## [Data excerpts]
____________________
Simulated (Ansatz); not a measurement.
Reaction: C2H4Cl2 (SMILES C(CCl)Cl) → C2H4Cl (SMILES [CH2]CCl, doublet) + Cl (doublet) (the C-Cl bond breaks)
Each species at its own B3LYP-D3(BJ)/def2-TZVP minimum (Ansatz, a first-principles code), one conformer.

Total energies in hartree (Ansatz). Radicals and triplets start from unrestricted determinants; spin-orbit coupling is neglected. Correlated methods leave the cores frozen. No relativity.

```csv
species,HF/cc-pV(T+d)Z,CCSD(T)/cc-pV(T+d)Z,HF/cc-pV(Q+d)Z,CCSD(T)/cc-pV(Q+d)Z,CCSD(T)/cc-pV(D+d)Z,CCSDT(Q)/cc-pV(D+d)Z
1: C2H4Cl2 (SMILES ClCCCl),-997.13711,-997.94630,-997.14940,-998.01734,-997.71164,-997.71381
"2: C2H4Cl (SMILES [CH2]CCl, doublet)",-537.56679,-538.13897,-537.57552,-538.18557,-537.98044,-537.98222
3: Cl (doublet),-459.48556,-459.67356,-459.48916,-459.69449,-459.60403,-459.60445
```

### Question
____________________

## [Work item]
Give again, exactly as written, the lines running from the first line of the data above through the line that contains "Each species at".

## [Task response]
Simulated (Ansatz); not a measurement.
Reaction: C2H4Cl2 (SMILES C(CCl)Cl) → C2H4Cl (SMILES [CH2]CCl, doublet) + Cl (doublet) (the C-Cl bond breaks)
Each species at its own B3LYP-D3(BJ)/def2-TZVP minimum (Ansatz, a first-principles code), one conformer.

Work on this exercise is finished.